**Input data:**
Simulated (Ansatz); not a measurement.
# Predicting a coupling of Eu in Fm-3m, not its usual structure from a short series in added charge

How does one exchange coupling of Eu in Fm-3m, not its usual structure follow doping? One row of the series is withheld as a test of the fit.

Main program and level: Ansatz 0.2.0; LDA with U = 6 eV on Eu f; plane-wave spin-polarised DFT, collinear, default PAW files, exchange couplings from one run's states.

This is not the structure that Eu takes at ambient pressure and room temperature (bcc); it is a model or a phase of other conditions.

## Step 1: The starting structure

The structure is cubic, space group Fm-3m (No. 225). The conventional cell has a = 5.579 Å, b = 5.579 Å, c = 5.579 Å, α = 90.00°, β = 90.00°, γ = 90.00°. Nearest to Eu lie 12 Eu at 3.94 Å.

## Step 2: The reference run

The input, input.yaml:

**Exercise:**
Set down the whole listing again. Keep every word as it is.

**Problem solution:**
Simulated (Ansatz); not a measurement.
# Predicting a coupling of Eu in Fm-3m, not its usual structure from a short series in added charge

How does one exchange coupling of Eu in Fm-3m, not its usual structure follow doping? One row of the series is withheld as a test of the fit.

Main program and level: Ansatz 0.2.0; LDA with U = 6 eV on Eu f; plane-wave spin-polarised DFT, collinear, default PAW files, exchange couplings from one run's states.

This is not the structure that Eu takes at ambient pressure and room temperature (bcc); it is a model or a phase of other conditions.

## Step 1: The starting structure

The structure is cubic, space group Fm-3m (No. 225). The conventional cell has a = 5.579 Å, b = 5.579 Å, c = 5.579 Å, α = 90.00°, β = 90.00°, γ = 90.00°. Nearest to Eu lie 12 Eu at 3.94 Å.

## Step 2: The reference run

The input, input.yaml:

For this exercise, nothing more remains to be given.